EXTRACTED MATERIAL:
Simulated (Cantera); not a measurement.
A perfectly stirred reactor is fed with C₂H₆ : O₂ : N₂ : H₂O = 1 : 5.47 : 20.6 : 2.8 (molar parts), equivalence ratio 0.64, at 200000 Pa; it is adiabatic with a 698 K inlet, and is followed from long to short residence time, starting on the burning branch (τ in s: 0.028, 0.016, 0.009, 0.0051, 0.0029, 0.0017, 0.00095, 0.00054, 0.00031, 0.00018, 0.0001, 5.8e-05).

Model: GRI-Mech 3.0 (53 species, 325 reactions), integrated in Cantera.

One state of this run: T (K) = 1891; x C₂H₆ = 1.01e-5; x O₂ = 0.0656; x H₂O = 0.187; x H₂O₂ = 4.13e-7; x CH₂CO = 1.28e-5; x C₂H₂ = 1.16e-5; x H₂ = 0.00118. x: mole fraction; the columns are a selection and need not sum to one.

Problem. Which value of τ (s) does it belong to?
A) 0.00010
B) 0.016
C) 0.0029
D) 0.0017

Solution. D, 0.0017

REQUIREMENT: With the line containing "One state of" as the last one, please set down exactly the lines of the records above from their very first line, and nothing more.

TASK ANSWER:
Simulated (Cantera); not a measurement.
A perfectly stirred reactor is fed with C₂H₆ : O₂ : N₂ : H₂O = 1 : 5.47 : 20.6 : 2.8 (molar parts), equivalence ratio 0.64, at 200000 Pa; it is adiabatic with a 698 K inlet, and is followed from long to short residence time, starting on the burning branch (τ in s: 0.028, 0.016, 0.009, 0.0051, 0.0029, 0.0017, 0.00095, 0.00054, 0.00031, 0.00018, 0.0001, 5.8e-05).

Model: GRI-Mech 3.0 (53 species, 325 reactions), integrated in Cantera.

One state of this run: T (K) = 1891; x C₂H₆ = 1.01e-5; x O₂ = 0.0656; x H₂O = 0.187; x H₂O₂ = 4.13e-7; x CH₂CO = 1.28e-5; x C₂H₂ = 1.16e-5; x H₂ = 0.00118. x: mole fraction; the columns are a selection and need not sum to one.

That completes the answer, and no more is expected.